#### Given entries ####

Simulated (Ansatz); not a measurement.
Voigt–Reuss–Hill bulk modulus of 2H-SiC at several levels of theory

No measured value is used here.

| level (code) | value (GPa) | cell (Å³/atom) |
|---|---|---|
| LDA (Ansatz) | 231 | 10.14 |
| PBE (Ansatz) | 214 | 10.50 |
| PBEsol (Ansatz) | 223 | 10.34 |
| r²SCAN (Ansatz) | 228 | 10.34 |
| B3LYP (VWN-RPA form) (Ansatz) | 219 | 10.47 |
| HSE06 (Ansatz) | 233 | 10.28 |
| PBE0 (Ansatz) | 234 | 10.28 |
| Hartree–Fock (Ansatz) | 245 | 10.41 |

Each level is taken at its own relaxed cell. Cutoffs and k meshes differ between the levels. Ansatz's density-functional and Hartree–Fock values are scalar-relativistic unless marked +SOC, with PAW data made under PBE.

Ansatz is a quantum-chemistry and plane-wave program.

####

• _Brief_
Please restate the whole listing word for word.

• _Task solution_
Simulated (Ansatz); not a measurement.
Voigt–Reuss–Hill bulk modulus of 2H-SiC at several levels of theory

No measured value is used here.

| level (code) | value (GPa) | cell (Å³/atom) |
|---|---|---|
| LDA (Ansatz) | 231 | 10.14 |
| PBE (Ansatz) | 214 | 10.50 |
| PBEsol (Ansatz) | 223 | 10.34 |
| r²SCAN (Ansatz) | 228 | 10.34 |
| B3LYP (VWN-RPA form) (Ansatz) | 219 | 10.47 |
| HSE06 (Ansatz) | 233 | 10.28 |
| PBE0 (Ansatz) | 234 | 10.28 |
| Hartree–Fock (Ansatz) | 245 | 10.41 |

Each level is taken at its own relaxed cell. Cutoffs and k meshes differ between the levels. Ansatz's density-functional and Hartree–Fock values are scalar-relativistic unless marked +SOC, with PAW data made under PBE.

Ansatz is a quantum-chemistry and plane-wave program.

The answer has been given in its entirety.